───── INFORMATION SHOWN

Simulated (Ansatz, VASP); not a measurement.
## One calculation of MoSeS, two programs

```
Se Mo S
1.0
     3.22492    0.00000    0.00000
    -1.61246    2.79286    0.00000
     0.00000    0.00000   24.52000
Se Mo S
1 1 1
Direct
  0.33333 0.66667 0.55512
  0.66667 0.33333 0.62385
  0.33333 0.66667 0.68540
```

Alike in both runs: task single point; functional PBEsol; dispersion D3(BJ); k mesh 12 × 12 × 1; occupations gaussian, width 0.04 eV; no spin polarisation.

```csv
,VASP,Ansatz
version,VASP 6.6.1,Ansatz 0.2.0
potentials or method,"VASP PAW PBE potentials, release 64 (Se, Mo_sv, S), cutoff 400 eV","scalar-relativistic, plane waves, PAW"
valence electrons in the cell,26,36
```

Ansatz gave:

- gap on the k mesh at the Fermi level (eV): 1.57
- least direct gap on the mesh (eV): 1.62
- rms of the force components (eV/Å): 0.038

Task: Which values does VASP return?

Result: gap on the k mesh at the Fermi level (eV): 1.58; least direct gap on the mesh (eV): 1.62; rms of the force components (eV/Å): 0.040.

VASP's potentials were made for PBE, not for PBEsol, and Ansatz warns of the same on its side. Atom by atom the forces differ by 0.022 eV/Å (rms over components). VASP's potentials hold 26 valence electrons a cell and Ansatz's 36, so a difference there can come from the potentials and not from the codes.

──────────

#### ASSIGNED TASK
Retype word for word everything in the listing above from the line that holds "Alike in both" down to the line that holds "- rms of the force components (eV/Å): 0.038". Keep both end lines and leave out the rest.

#### EXPECTED ANSWER
Alike in both runs: task single point; functional PBEsol; dispersion D3(BJ); k mesh 12 × 12 × 1; occupations gaussian, width 0.04 eV; no spin polarisation.

```csv
,VASP,Ansatz
version,VASP 6.6.1,Ansatz 0.2.0
potentials or method,"VASP PAW PBE potentials, release 64 (Se, Mo_sv, S), cutoff 400 eV","scalar-relativistic, plane waves, PAW"
valence electrons in the cell,26,36
```

Ansatz gave:

- gap on the k mesh at the Fermi level (eV): 1.57
- least direct gap on the mesh (eV): 1.62
- rms of the force components (eV/Å): 0.038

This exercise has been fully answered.